> _REQUIREMENT_: Go through the entries and write each one out again unchanged.

Segment Open

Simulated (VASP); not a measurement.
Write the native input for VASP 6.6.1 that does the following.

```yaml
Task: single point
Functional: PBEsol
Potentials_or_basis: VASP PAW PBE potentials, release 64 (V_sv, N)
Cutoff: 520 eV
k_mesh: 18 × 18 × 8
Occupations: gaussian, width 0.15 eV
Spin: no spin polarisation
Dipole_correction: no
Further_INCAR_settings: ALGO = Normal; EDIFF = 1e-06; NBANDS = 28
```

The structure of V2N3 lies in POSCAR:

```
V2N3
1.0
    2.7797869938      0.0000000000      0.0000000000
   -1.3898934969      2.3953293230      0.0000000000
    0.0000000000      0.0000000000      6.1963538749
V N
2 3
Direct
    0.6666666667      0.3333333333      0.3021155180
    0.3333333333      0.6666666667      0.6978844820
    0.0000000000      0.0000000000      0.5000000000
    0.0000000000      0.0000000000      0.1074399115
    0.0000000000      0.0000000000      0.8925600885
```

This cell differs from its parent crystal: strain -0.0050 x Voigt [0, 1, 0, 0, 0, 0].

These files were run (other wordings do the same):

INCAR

Segment Closed

> _RESPONSE_:
Simulated (VASP); not a measurement.
Write the native input for VASP 6.6.1 that does the following.

```yaml
Task: single point
Functional: PBEsol
Potentials_or_basis: VASP PAW PBE potentials, release 64 (V_sv, N)
Cutoff: 520 eV
k_mesh: 18 × 18 × 8
Occupations: gaussian, width 0.15 eV
Spin: no spin polarisation
Dipole_correction: no
Further_INCAR_settings: ALGO = Normal; EDIFF = 1e-06; NBANDS = 28
```

The structure of V2N3 lies in POSCAR:

```
V2N3
1.0
    2.7797869938      0.0000000000      0.0000000000
   -1.3898934969      2.3953293230      0.0000000000
    0.0000000000      0.0000000000      6.1963538749
V N
2 3
Direct
    0.6666666667      0.3333333333      0.3021155180
    0.3333333333      0.6666666667      0.6978844820
    0.0000000000      0.0000000000      0.5000000000
    0.0000000000      0.0000000000      0.1074399115
    0.0000000000      0.0000000000      0.8925600885
```

This cell differs from its parent crystal: strain -0.0050 x Voigt [0, 1, 0, 0, 0, 0].

These files were run (other wordings do the same):

INCAR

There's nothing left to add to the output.